******
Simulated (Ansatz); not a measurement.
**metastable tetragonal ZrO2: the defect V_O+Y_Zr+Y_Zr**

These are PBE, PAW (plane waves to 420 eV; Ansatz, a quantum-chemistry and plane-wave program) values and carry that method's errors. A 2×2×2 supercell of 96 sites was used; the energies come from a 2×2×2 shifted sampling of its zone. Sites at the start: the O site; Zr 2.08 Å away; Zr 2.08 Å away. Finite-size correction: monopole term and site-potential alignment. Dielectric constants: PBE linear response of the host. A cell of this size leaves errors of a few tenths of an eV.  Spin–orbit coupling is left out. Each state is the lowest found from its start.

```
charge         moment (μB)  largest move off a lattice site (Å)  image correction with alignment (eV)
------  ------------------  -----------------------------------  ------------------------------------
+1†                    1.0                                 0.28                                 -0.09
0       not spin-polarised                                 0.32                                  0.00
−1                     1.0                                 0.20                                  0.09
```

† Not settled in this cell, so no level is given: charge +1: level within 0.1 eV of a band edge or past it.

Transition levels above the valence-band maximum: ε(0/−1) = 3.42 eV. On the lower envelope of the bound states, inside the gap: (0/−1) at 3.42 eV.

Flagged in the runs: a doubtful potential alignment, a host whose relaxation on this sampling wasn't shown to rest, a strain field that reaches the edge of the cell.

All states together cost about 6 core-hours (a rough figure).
******

In the listing above, find the line with "Transition levels above" and the line with "Flagged in the". Output those two lines and every line between them, exactly as written.

Transition levels above the valence-band maximum: ε(0/−1) = 3.42 eV. On the lower envelope of the bound states, inside the gap: (0/−1) at 3.42 eV.

Flagged in the runs: a doubtful potential alignment, a host whose relaxation on this sampling wasn't shown to rest, a strain field that reaches the edge of the cell.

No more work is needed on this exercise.